- **ASSIGNMENT**
Give back all of the records underneath exactly, with no omissions.

Segment Start: DATA LISTING
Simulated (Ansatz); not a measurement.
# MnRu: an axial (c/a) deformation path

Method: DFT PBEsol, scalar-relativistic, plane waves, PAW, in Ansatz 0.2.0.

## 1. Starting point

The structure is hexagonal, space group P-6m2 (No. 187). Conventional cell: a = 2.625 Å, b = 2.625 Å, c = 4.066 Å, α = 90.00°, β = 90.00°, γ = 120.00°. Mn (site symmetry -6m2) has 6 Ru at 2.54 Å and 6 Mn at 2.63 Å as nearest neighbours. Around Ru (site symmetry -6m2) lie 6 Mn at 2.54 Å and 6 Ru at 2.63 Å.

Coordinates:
Segment End: DATA LISTING

- **EXERCISE RESPONSE**
Simulated (Ansatz); not a measurement.
# MnRu: an axial (c/a) deformation path

Method: DFT PBEsol, scalar-relativistic, plane waves, PAW, in Ansatz 0.2.0.

## 1. Starting point

The structure is hexagonal, space group P-6m2 (No. 187). Conventional cell: a = 2.625 Å, b = 2.625 Å, c = 4.066 Å, α = 90.00°, β = 90.00°, γ = 120.00°. Mn (site symmetry -6m2) has 6 Ru at 2.54 Å and 6 Mn at 2.63 Å as nearest neighbours. Around Ru (site symmetry -6m2) lie 6 Mn at 2.54 Å and 6 Ru at 2.63 Å.

Coordinates:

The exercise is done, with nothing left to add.